**Work request:** Your reply should contain every record, restated word for word.

Segment Start: Extracted information

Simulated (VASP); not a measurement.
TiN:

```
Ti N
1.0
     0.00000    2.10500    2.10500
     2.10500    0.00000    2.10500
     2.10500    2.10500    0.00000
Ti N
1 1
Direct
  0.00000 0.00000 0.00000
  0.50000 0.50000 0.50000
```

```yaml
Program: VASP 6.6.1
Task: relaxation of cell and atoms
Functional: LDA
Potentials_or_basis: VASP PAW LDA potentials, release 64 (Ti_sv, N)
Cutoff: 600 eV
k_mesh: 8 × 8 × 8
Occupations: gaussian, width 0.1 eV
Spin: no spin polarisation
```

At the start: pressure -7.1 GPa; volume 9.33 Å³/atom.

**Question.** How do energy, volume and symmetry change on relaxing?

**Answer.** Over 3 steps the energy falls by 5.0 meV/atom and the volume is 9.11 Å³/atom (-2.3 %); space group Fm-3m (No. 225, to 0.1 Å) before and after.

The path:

Segment End: Extracted information

**Answer area:**
Simulated (VASP); not a measurement.
TiN:

```
Ti N
1.0
     0.00000    2.10500    2.10500
     2.10500    0.00000    2.10500
     2.10500    2.10500    0.00000
Ti N
1 1
Direct
  0.00000 0.00000 0.00000
  0.50000 0.50000 0.50000
```

```yaml
Program: VASP 6.6.1
Task: relaxation of cell and atoms
Functional: LDA
Potentials_or_basis: VASP PAW LDA potentials, release 64 (Ti_sv, N)
Cutoff: 600 eV
k_mesh: 8 × 8 × 8
Occupations: gaussian, width 0.1 eV
Spin: no spin polarisation
```

At the start: pressure -7.1 GPa; volume 9.33 Å³/atom.

**Question.** How do energy, volume and symmetry change on relaxing?

**Answer.** Over 3 steps the energy falls by 5.0 meV/atom and the volume is 9.11 Å³/atom (-2.3 %); space group Fm-3m (No. 225, to 0.1 Å) before and after.

The path:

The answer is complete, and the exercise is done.